- Entries provided -
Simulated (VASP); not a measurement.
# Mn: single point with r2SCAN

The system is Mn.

- Work request -
From the first entry to the last, reproduce everything precisely.

- Answer section -
Simulated (VASP); not a measurement.
# Mn: single point with r2SCAN

The system is Mn.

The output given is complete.